=-=-=

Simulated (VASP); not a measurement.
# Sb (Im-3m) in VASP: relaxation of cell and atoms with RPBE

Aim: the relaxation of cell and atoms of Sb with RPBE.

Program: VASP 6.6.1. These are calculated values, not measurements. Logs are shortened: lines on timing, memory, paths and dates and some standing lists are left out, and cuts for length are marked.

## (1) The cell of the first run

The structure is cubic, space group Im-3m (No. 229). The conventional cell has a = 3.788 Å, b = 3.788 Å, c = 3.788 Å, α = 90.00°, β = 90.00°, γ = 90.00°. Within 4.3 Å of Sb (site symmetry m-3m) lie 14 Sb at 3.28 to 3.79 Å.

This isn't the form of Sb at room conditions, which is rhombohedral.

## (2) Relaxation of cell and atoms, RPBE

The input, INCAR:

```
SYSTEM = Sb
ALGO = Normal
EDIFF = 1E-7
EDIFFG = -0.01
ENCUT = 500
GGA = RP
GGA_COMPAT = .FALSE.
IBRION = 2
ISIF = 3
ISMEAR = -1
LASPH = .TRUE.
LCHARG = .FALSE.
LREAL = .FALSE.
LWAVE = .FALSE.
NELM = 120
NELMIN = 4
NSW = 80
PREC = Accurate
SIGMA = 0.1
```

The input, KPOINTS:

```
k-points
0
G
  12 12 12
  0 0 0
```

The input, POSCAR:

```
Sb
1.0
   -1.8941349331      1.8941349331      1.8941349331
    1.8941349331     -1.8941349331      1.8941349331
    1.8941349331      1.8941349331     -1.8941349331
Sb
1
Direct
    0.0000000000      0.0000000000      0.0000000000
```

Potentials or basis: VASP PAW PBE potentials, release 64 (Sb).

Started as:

=-=-=

▶ _Action item_: Output each line exactly, from the first line of the data down to the line that contains "## (1) The cell of the first run", both included.

▶ _Problem solution_:
Simulated (VASP); not a measurement.
# Sb (Im-3m) in VASP: relaxation of cell and atoms with RPBE

Aim: the relaxation of cell and atoms of Sb with RPBE.

Program: VASP 6.6.1. These are calculated values, not measurements. Logs are shortened: lines on timing, memory, paths and dates and some standing lists are left out, and cuts for length are marked.

## (1) The cell of the first run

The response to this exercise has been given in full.